[Supplied entries]
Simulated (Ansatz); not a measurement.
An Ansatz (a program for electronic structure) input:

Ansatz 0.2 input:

[Task item] The data is to be given again in full, with every line exact.

[Answer box]
Simulated (Ansatz); not a measurement.
An Ansatz (a program for electronic structure) input:

Ansatz 0.2 input:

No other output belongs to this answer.